> **Given entries**:
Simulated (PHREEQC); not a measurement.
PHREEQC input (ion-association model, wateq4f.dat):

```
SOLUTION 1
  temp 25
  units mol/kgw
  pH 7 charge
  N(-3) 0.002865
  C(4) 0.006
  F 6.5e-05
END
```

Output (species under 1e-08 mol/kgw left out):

> **Assignment**:
Keeping each word as given, write out the material above.

> **Worked solution**:
Simulated (PHREEQC); not a measurement.
PHREEQC input (ion-association model, wateq4f.dat):

```
SOLUTION 1
  temp 25
  units mol/kgw
  pH 7 charge
  N(-3) 0.002865
  C(4) 0.006
  F 6.5e-05
END
```

Output (species under 1e-08 mol/kgw left out):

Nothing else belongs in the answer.